_____

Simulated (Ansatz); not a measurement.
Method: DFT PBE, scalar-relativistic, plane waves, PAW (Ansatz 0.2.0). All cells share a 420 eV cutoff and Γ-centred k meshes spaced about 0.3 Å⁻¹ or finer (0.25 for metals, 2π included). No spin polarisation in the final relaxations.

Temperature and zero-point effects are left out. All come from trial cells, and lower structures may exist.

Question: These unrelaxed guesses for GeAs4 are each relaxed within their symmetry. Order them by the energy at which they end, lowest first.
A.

_____

ACTION ITEM —
All of the entries above need to be reproduced verbatim.

EXERCISE OUTPUT —
Simulated (Ansatz); not a measurement.
Method: DFT PBE, scalar-relativistic, plane waves, PAW (Ansatz 0.2.0). All cells share a 420 eV cutoff and Γ-centred k meshes spaced about 0.3 Å⁻¹ or finer (0.25 for metals, 2π included). No spin polarisation in the final relaxations.

Temperature and zero-point effects are left out. All come from trial cells, and lower structures may exist.

Question: These unrelaxed guesses for GeAs4 are each relaxed within their symmetry. Order them by the energy at which they end, lowest first.
A.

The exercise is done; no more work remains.